Work item => Could you return the full listing, every line exactly as given?

------------------------------------------------

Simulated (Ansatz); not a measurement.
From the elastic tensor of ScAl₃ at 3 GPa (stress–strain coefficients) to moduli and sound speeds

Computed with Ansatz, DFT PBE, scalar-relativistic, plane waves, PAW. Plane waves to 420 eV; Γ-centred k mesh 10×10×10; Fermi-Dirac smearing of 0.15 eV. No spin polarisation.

------------------------------------------------

Task solution =>
Simulated (Ansatz); not a measurement.
From the elastic tensor of ScAl₃ at 3 GPa (stress–strain coefficients) to moduli and sound speeds

Computed with Ansatz, DFT PBE, scalar-relativistic, plane waves, PAW. Plane waves to 420 eV; Γ-centred k mesh 10×10×10; Fermi-Dirac smearing of 0.15 eV. No spin polarisation.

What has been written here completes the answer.